***

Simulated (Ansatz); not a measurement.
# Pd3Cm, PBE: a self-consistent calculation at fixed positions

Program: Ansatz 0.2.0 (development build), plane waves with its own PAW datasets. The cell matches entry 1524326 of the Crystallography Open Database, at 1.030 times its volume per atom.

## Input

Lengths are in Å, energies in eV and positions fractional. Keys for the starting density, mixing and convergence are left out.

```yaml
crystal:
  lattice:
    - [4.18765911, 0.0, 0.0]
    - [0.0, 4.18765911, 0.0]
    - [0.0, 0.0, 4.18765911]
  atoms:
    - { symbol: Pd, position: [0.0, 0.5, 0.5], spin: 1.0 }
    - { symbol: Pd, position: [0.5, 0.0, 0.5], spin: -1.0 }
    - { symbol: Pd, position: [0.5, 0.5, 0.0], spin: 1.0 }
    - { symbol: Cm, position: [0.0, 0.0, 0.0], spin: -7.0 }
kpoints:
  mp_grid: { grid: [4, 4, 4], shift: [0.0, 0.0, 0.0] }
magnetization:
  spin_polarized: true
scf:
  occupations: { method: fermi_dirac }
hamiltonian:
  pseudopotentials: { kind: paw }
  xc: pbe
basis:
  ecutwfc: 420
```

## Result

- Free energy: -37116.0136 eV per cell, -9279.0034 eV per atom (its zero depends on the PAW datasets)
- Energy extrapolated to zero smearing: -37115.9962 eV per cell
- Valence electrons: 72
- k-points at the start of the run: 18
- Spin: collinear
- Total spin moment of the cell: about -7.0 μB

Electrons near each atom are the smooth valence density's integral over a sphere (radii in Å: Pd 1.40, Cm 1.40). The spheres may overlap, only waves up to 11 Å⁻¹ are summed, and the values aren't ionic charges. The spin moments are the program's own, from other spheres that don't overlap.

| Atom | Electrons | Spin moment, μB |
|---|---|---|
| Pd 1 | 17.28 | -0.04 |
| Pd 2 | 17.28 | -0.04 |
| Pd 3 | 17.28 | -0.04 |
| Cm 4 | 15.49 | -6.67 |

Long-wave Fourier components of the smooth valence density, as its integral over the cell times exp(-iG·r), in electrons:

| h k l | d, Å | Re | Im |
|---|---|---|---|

***

Required action:
What is needed is a verbatim copy of every line in the records above from the one containing "- Valence electrons: 72" down to the one containing "- Total spin", both included, and nothing more.

Exercise output:
- Valence electrons: 72
- k-points at the start of the run: 18
- Spin: collinear
- Total spin moment of the cell: about -7.0 μB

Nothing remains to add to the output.